======== Record set ========

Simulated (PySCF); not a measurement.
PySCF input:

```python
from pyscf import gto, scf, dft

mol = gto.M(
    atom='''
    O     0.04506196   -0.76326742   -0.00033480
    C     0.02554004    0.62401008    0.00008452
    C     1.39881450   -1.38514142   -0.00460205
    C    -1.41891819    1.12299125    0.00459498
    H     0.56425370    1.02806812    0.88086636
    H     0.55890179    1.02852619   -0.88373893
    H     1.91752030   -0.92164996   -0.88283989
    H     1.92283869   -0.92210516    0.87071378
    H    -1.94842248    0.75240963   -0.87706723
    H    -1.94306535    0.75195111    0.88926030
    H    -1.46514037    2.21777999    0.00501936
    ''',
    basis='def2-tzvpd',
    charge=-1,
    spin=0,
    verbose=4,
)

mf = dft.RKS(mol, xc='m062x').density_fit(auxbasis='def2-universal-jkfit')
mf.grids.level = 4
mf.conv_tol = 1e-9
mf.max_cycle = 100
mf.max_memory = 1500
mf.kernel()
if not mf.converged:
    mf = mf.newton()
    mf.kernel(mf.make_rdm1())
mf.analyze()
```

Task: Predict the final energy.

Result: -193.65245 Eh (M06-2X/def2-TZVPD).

========

*Work task*.
Begin with the first line of the listing and copy exactly through the line that contains "Task: Predict the final energy.", please, keeping both ends and leaving out everything after.

*Exercise solution*.
Simulated (PySCF); not a measurement.
PySCF input:

```python
from pyscf import gto, scf, dft

mol = gto.M(
    atom='''
    O     0.04506196   -0.76326742   -0.00033480
    C     0.02554004    0.62401008    0.00008452
    C     1.39881450   -1.38514142   -0.00460205
    C    -1.41891819    1.12299125    0.00459498
    H     0.56425370    1.02806812    0.88086636
    H     0.55890179    1.02852619   -0.88373893
    H     1.91752030   -0.92164996   -0.88283989
    H     1.92283869   -0.92210516    0.87071378
    H    -1.94842248    0.75240963   -0.87706723
    H    -1.94306535    0.75195111    0.88926030
    H    -1.46514037    2.21777999    0.00501936
    ''',
    basis='def2-tzvpd',
    charge=-1,
    spin=0,
    verbose=4,
)

mf = dft.RKS(mol, xc='m062x').density_fit(auxbasis='def2-universal-jkfit')
mf.grids.level = 4
mf.conv_tol = 1e-9
mf.max_cycle = 100
mf.max_memory = 1500
mf.kernel()
if not mf.converged:
    mf = mf.newton()
    mf.kernel(mf.make_rdm1())
mf.analyze()
```

Task: Predict the final energy.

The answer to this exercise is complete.